_Information supplied_.
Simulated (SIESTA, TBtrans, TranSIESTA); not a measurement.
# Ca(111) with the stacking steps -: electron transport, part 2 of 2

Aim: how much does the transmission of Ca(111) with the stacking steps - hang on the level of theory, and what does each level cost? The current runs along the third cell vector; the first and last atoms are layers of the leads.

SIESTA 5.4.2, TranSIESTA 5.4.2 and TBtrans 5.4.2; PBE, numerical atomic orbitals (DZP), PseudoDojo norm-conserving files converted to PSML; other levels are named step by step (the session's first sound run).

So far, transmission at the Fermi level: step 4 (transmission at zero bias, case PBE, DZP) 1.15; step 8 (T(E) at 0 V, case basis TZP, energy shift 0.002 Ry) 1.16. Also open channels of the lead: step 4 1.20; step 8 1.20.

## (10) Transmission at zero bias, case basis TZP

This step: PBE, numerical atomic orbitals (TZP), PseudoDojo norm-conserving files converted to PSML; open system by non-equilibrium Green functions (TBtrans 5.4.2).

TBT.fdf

_Assigned task_.
Please print, exactly and with nothing else, the lines from the first line of the entries through the line containing "SIESTA 5.4.2, TranSIESTA".

_Response area_.
Simulated (SIESTA, TBtrans, TranSIESTA); not a measurement.
# Ca(111) with the stacking steps -: electron transport, part 2 of 2

Aim: how much does the transmission of Ca(111) with the stacking steps - hang on the level of theory, and what does each level cost? The current runs along the third cell vector; the first and last atoms are layers of the leads.

SIESTA 5.4.2, TranSIESTA 5.4.2 and TBtrans 5.4.2; PBE, numerical atomic orbitals (DZP), PseudoDojo norm-conserving files converted to PSML; other levels are named step by step (the session's first sound run).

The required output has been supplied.